DATASET ENTRIES:
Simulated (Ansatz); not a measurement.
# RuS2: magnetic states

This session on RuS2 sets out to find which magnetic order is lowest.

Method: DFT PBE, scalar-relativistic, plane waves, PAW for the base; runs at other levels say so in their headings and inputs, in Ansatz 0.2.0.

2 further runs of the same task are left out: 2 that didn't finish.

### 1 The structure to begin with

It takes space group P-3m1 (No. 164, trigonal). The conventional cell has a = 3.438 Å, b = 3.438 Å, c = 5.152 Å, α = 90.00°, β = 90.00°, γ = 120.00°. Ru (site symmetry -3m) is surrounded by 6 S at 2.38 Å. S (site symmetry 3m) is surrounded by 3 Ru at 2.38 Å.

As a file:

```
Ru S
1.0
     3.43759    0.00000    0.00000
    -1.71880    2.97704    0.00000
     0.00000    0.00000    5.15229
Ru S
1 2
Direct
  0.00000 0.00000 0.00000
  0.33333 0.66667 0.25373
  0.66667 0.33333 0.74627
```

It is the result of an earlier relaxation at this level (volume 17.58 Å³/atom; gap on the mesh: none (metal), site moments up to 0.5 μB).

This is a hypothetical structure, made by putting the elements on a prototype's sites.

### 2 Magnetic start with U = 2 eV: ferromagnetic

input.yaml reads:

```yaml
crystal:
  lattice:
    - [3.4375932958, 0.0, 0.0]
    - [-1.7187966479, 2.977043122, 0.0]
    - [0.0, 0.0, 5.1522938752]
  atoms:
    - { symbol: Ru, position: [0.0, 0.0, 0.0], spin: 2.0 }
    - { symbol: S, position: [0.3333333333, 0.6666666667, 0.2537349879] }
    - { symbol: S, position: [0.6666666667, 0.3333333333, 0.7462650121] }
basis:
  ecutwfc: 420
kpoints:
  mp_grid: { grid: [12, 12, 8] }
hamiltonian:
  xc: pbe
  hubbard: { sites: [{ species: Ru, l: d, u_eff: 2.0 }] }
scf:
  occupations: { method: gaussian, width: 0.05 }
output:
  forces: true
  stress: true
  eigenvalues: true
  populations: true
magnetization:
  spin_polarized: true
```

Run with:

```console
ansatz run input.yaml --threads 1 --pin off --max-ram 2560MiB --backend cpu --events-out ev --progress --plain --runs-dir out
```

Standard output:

REQUIRED ACTION: The answer must hold exactly the lines of the entries above, from the first line through the line that contains "Method: DFT PBE, scalar-relativistic, plane", and no others.

TASK OUTPUT:
Simulated (Ansatz); not a measurement.
# RuS2: magnetic states

This session on RuS2 sets out to find which magnetic order is lowest.

Method: DFT PBE, scalar-relativistic, plane waves, PAW for the base; runs at other levels say so in their headings and inputs, in Ansatz 0.2.0.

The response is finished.